• [Information supplied]
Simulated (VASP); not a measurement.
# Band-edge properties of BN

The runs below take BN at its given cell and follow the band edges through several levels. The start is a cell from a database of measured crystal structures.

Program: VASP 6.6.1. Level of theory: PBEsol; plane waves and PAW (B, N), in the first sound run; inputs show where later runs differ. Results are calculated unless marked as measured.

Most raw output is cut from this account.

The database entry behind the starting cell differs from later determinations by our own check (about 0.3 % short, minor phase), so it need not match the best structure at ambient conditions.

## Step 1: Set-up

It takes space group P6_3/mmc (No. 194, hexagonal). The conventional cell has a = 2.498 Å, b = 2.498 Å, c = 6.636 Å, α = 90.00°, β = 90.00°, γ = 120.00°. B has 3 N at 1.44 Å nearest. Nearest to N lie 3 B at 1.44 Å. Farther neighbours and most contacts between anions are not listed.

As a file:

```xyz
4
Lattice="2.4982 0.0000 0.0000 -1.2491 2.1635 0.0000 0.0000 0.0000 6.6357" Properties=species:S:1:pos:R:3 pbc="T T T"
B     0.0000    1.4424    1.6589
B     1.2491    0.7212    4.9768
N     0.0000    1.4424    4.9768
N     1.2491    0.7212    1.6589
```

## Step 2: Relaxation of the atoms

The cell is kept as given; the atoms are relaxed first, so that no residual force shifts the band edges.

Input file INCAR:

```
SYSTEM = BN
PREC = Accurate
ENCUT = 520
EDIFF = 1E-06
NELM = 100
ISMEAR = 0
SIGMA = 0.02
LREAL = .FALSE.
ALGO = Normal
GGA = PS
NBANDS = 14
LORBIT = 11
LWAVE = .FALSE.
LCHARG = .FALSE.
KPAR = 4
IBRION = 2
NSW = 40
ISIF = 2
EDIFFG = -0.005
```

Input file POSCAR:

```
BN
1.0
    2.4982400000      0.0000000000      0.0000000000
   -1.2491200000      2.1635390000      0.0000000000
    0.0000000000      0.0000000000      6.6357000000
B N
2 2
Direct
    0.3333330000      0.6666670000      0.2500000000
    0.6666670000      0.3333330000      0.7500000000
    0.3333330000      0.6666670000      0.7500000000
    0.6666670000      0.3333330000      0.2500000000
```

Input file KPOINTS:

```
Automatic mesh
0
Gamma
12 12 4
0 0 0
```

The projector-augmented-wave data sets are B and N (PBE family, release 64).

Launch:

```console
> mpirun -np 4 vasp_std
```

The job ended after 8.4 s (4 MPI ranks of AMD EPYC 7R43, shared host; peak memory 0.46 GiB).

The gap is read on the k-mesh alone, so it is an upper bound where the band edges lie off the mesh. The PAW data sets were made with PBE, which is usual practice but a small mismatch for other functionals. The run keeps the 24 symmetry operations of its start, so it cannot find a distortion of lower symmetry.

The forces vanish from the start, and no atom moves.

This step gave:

• [Requirement]
Begin with the first line of the listing above and write out each line exactly, ending with the line that contains "The runs below".

• [Exercise result]
Simulated (VASP); not a measurement.
# Band-edge properties of BN

The runs below take BN at its given cell and follow the band edges through several levels. The start is a cell from a database of measured crystal structures.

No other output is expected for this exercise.